Activity >> The entries underneath need to be duplicated exactly, with none omitted.

************

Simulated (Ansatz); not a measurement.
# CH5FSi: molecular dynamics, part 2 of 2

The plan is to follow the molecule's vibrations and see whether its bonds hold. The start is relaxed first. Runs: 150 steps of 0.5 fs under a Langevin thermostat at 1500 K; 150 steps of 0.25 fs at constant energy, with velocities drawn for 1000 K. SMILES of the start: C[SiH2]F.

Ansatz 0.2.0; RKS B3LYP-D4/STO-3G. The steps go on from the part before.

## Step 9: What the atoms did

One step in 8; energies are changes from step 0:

************

Problem solution >>
Simulated (Ansatz); not a measurement.
# CH5FSi: molecular dynamics, part 2 of 2

The plan is to follow the molecule's vibrations and see whether its bonds hold. The start is relaxed first. Runs: 150 steps of 0.5 fs under a Langevin thermostat at 1500 K; 150 steps of 0.25 fs at constant energy, with velocities drawn for 1000 K. SMILES of the start: C[SiH2]F.

Ansatz 0.2.0; RKS B3LYP-D4/STO-3G. The steps go on from the part before.

## Step 9: What the atoms did

One step in 8; energies are changes from step 0:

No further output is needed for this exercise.